_AVAILABLE DATA_:
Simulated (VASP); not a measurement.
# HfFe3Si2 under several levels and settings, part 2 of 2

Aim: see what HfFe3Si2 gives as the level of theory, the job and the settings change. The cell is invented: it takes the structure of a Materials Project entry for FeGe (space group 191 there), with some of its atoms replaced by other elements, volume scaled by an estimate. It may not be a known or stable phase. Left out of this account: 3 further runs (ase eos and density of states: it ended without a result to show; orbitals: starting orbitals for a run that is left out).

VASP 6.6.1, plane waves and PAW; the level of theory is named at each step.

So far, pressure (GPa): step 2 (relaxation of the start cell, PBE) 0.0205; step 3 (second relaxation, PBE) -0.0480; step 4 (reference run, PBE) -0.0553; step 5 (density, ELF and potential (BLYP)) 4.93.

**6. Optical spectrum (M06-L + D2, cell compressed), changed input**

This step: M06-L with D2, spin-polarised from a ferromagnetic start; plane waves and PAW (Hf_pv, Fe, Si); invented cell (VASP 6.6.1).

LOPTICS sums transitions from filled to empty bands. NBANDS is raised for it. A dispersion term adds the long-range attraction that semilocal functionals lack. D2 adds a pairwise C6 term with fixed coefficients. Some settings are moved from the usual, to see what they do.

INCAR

_WORK REQUEST_: From the data above, reproduce word for word the lines running from the line with "# HfFe3Si2 under" to the line with "Aim: see what", ends included.

_PROBLEM SOLUTION_:
# HfFe3Si2 under several levels and settings, part 2 of 2

Aim: see what HfFe3Si2 gives as the level of theory, the job and the settings change. The cell is invented: it takes the structure of a Materials Project entry for FeGe (space group 191 there), with some of its atoms replaced by other elements, volume scaled by an estimate. It may not be a known or stable phase. Left out of this account: 3 further runs (ase eos and density of states: it ended without a result to show; orbitals: starting orbitals for a run that is left out).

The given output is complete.